- Data section
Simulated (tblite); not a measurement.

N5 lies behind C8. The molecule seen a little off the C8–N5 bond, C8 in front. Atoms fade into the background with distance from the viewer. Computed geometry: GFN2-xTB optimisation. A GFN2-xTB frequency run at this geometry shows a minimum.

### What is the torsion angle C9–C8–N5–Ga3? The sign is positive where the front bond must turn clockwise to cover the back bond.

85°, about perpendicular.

- Work order
Please print the lines from the start of the records up to and including the line with "### What is", copying each one exactly and leaving out the rest.

- Reply
Simulated (tblite); not a measurement.

N5 lies behind C8. The molecule seen a little off the C8–N5 bond, C8 in front. Atoms fade into the background with distance from the viewer. Computed geometry: GFN2-xTB optimisation. A GFN2-xTB frequency run at this geometry shows a minimum.

### What is the torsion angle C9–C8–N5–Ga3? The sign is positive where the front bond must turn clockwise to cover the back bond.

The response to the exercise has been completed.